_Extracted records_
= Beginning of Section =

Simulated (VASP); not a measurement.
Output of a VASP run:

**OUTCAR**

= End of Section =

_Work order_
Retype the first line of the entries and every line after it, please, through the line that contains "Output of a". Add nothing.

_Worked solution_
Simulated (VASP); not a measurement.
Output of a VASP run:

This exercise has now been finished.